┌────────

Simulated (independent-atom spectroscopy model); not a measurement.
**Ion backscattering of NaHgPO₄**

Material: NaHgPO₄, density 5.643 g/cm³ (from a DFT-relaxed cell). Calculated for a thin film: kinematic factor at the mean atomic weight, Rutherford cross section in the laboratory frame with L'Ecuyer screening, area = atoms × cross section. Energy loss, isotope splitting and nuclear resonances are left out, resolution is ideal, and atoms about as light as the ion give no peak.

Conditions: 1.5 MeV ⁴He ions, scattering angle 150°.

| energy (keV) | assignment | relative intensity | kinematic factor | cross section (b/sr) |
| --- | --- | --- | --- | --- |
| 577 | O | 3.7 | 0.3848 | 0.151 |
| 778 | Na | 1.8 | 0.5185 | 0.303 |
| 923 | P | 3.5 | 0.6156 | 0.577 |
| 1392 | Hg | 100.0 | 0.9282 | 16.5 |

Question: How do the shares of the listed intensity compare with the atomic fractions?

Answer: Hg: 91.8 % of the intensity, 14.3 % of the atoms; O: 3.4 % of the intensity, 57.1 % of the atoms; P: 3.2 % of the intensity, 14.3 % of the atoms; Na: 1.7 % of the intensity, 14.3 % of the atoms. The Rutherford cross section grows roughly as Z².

└────────

• [Activity] All the lines above are to be copied exactly, with none left out.

• [Exercise response]
Simulated (independent-atom spectroscopy model); not a measurement.
**Ion backscattering of NaHgPO₄**

Material: NaHgPO₄, density 5.643 g/cm³ (from a DFT-relaxed cell). Calculated for a thin film: kinematic factor at the mean atomic weight, Rutherford cross section in the laboratory frame with L'Ecuyer screening, area = atoms × cross section. Energy loss, isotope splitting and nuclear resonances are left out, resolution is ideal, and atoms about as light as the ion give no peak.

Conditions: 1.5 MeV ⁴He ions, scattering angle 150°.

| energy (keV) | assignment | relative intensity | kinematic factor | cross section (b/sr) |
| --- | --- | --- | --- | --- |
| 577 | O | 3.7 | 0.3848 | 0.151 |
| 778 | Na | 1.8 | 0.5185 | 0.303 |
| 923 | P | 3.5 | 0.6156 | 0.577 |
| 1392 | Hg | 100.0 | 0.9282 | 16.5 |

Question: How do the shares of the listed intensity compare with the atomic fractions?

Answer: Hg: 91.8 % of the intensity, 14.3 % of the atoms; O: 3.4 % of the intensity, 57.1 % of the atoms; P: 3.2 % of the intensity, 14.3 % of the atoms; Na: 1.7 % of the intensity, 14.3 % of the atoms. The Rutherford cross section grows roughly as Z².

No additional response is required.